## [Assigned task]
Each entry should be quoted word for word, including every mark of punctuation.

## [Data provided]
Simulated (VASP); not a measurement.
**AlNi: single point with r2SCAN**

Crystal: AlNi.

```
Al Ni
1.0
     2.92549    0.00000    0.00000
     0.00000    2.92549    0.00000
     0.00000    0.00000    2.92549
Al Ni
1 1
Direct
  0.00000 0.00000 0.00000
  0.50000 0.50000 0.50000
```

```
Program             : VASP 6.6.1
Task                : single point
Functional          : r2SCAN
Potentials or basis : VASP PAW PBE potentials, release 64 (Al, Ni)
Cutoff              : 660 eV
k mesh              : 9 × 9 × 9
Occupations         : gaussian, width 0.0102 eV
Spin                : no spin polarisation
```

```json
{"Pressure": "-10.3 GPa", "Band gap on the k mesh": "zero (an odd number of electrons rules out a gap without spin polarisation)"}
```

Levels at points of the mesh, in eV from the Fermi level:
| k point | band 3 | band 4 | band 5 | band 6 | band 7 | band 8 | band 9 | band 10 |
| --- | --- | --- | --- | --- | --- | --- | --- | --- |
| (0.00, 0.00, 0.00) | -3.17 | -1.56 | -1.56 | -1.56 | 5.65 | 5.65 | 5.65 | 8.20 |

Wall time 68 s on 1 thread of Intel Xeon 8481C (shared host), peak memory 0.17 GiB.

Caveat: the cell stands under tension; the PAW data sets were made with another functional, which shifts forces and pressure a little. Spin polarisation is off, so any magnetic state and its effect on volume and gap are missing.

## [Task response]
Simulated (VASP); not a measurement.
**AlNi: single point with r2SCAN**

Crystal: AlNi.

```
Al Ni
1.0
     2.92549    0.00000    0.00000
     0.00000    2.92549    0.00000
     0.00000    0.00000    2.92549
Al Ni
1 1
Direct
  0.00000 0.00000 0.00000
  0.50000 0.50000 0.50000
```

```
Program             : VASP 6.6.1
Task                : single point
Functional          : r2SCAN
Potentials or basis : VASP PAW PBE potentials, release 64 (Al, Ni)
Cutoff              : 660 eV
k mesh              : 9 × 9 × 9
Occupations         : gaussian, width 0.0102 eV
Spin                : no spin polarisation
```

```json
{"Pressure": "-10.3 GPa", "Band gap on the k mesh": "zero (an odd number of electrons rules out a gap without spin polarisation)"}
```

Levels at points of the mesh, in eV from the Fermi level:
| k point | band 3 | band 4 | band 5 | band 6 | band 7 | band 8 | band 9 | band 10 |
| --- | --- | --- | --- | --- | --- | --- | --- | --- |
| (0.00, 0.00, 0.00) | -3.17 | -1.56 | -1.56 | -1.56 | 5.65 | 5.65 | 5.65 | 8.20 |

Wall time 68 s on 1 thread of Intel Xeon 8481C (shared host), peak memory 0.17 GiB.

Caveat: the cell stands under tension; the PAW data sets were made with another functional, which shifts forces and pressure a little. Spin polarisation is off, so any magnetic state and its effect on volume and gap are missing.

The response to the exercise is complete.